BEGIN Extracted records

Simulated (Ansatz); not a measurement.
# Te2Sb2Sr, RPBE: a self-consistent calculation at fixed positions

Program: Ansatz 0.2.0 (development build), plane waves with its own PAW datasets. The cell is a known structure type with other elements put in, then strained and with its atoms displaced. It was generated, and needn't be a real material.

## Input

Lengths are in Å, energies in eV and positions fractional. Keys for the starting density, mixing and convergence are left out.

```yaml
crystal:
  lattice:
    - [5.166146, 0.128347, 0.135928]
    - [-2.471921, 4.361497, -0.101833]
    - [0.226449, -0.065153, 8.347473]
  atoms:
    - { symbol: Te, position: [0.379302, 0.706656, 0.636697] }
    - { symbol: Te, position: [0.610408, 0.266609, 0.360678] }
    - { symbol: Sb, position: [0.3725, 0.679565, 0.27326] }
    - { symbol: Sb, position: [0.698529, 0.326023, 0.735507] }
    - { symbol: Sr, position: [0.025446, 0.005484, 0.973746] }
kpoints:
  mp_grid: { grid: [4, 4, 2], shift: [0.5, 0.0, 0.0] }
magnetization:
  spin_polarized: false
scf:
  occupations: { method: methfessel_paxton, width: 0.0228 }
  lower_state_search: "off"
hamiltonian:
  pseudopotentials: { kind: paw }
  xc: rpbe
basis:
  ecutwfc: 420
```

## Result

END Extracted records

[Required action]
Give back, exactly as written, the stretch from the line with "# Te2Sb2Sr, RPBE: a" through the line with "Program: Ansatz 0.2.0", and no other lines from the records above.

[Task response]
# Te2Sb2Sr, RPBE: a self-consistent calculation at fixed positions

Program: Ansatz 0.2.0 (development build), plane waves with its own PAW datasets. The cell is a known structure type with other elements put in, then strained and with its atoms displaced. It was generated, and needn't be a real material.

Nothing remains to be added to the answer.